Requirement: Output the data below line for line, exactly, up to and including the line where "- Spin: not polarised" appears.

Material supplied Start Marker

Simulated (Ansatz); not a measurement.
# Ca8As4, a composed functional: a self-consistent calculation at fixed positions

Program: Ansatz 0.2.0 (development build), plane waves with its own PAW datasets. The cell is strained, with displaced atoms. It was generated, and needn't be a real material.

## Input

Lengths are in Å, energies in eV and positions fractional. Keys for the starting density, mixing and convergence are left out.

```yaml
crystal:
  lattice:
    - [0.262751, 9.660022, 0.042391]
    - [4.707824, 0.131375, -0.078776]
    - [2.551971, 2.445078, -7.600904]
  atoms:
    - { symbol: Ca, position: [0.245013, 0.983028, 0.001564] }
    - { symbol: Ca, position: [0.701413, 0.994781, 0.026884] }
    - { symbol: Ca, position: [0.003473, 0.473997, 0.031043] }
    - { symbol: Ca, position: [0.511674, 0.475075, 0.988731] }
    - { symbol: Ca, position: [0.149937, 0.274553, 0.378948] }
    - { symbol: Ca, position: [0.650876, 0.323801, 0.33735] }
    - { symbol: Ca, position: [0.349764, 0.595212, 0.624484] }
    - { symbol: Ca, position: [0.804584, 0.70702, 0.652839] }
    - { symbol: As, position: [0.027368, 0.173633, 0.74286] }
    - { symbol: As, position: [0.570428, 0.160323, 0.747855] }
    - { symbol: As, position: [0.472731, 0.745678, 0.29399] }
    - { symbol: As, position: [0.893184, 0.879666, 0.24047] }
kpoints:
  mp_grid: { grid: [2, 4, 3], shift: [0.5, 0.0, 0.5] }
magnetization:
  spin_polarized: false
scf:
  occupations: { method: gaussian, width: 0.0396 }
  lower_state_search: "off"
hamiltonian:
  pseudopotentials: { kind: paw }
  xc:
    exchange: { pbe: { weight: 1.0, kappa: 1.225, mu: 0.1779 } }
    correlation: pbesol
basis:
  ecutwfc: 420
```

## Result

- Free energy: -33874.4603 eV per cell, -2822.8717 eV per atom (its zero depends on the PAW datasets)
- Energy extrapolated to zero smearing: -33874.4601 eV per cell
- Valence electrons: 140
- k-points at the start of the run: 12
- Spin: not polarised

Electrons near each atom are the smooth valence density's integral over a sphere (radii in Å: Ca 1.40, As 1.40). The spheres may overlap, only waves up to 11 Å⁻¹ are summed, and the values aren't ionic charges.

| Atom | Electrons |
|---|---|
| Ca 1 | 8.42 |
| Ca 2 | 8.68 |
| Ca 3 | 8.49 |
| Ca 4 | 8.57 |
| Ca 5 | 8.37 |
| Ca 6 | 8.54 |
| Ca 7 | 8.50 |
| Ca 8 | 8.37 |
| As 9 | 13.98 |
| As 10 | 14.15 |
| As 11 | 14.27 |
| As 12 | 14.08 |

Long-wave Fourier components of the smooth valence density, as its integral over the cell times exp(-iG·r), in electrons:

Material supplied End Marker

Worked solution:
Simulated (Ansatz); not a measurement.
# Ca8As4, a composed functional: a self-consistent calculation at fixed positions

Program: Ansatz 0.2.0 (development build), plane waves with its own PAW datasets. The cell is strained, with displaced atoms. It was generated, and needn't be a real material.

## Input

Lengths are in Å, energies in eV and positions fractional. Keys for the starting density, mixing and convergence are left out.

```yaml
crystal:
  lattice:
    - [0.262751, 9.660022, 0.042391]
    - [4.707824, 0.131375, -0.078776]
    - [2.551971, 2.445078, -7.600904]
  atoms:
    - { symbol: Ca, position: [0.245013, 0.983028, 0.001564] }
    - { symbol: Ca, position: [0.701413, 0.994781, 0.026884] }
    - { symbol: Ca, position: [0.003473, 0.473997, 0.031043] }
    - { symbol: Ca, position: [0.511674, 0.475075, 0.988731] }
    - { symbol: Ca, position: [0.149937, 0.274553, 0.378948] }
    - { symbol: Ca, position: [0.650876, 0.323801, 0.33735] }
    - { symbol: Ca, position: [0.349764, 0.595212, 0.624484] }
    - { symbol: Ca, position: [0.804584, 0.70702, 0.652839] }
    - { symbol: As, position: [0.027368, 0.173633, 0.74286] }
    - { symbol: As, position: [0.570428, 0.160323, 0.747855] }
    - { symbol: As, position: [0.472731, 0.745678, 0.29399] }
    - { symbol: As, position: [0.893184, 0.879666, 0.24047] }
kpoints:
  mp_grid: { grid: [2, 4, 3], shift: [0.5, 0.0, 0.5] }
magnetization:
  spin_polarized: false
scf:
  occupations: { method: gaussian, width: 0.0396 }
  lower_state_search: "off"
hamiltonian:
  pseudopotentials: { kind: paw }
  xc:
    exchange: { pbe: { weight: 1.0, kappa: 1.225, mu: 0.1779 } }
    correlation: pbesol
basis:
  ecutwfc: 420
```

## Result

- Free energy: -33874.4603 eV per cell, -2822.8717 eV per atom (its zero depends on the PAW datasets)
- Energy extrapolated to zero smearing: -33874.4601 eV per cell
- Valence electrons: 140
- k-points at the start of the run: 12
- Spin: not polarised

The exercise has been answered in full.